Required action => Print the lines of the data, starting with the first, up to and including the line where "-36.8 | 0.25 |" appears.

Material supplied =>
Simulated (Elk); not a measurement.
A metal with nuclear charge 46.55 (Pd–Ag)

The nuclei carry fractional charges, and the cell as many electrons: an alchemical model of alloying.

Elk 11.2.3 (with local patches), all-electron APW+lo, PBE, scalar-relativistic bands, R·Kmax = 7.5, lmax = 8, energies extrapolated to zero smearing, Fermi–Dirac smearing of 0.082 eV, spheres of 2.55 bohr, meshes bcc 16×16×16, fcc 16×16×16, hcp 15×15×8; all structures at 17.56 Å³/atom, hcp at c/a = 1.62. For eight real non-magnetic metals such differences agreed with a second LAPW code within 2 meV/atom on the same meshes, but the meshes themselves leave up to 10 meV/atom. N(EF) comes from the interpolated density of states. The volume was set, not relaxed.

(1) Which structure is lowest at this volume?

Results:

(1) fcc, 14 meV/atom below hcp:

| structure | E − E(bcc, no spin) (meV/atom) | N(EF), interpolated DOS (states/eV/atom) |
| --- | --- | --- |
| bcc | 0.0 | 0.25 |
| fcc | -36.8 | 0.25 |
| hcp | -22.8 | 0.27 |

Answer space =>
Simulated (Elk); not a measurement.
A metal with nuclear charge 46.55 (Pd–Ag)

The nuclei carry fractional charges, and the cell as many electrons: an alchemical model of alloying.

Elk 11.2.3 (with local patches), all-electron APW+lo, PBE, scalar-relativistic bands, R·Kmax = 7.5, lmax = 8, energies extrapolated to zero smearing, Fermi–Dirac smearing of 0.082 eV, spheres of 2.55 bohr, meshes bcc 16×16×16, fcc 16×16×16, hcp 15×15×8; all structures at 17.56 Å³/atom, hcp at c/a = 1.62. For eight real non-magnetic metals such differences agreed with a second LAPW code within 2 meV/atom on the same meshes, but the meshes themselves leave up to 10 meV/atom. N(EF) comes from the interpolated density of states. The volume was set, not relaxed.

(1) Which structure is lowest at this volume?

Results:

(1) fcc, 14 meV/atom below hcp:

| structure | E − E(bcc, no spin) (meV/atom) | N(EF), interpolated DOS (states/eV/atom) |
| --- | --- | --- |
| bcc | 0.0 | 0.25 |
| fcc | -36.8 | 0.25 |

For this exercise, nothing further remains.